Start of Block
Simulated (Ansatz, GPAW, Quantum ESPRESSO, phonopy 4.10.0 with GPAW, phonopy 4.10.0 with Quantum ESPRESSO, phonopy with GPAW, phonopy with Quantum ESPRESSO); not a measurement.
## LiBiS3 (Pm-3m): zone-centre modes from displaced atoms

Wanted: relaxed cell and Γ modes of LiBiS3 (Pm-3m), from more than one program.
End of Block

Please restate every record shown above, word for word.

Simulated (Ansatz, GPAW, Quantum ESPRESSO, phonopy 4.10.0 with GPAW, phonopy 4.10.0 with Quantum ESPRESSO, phonopy with GPAW, phonopy with Quantum ESPRESSO); not a measurement.
## LiBiS3 (Pm-3m): zone-centre modes from displaced atoms

Wanted: relaxed cell and Γ modes of LiBiS3 (Pm-3m), from more than one program.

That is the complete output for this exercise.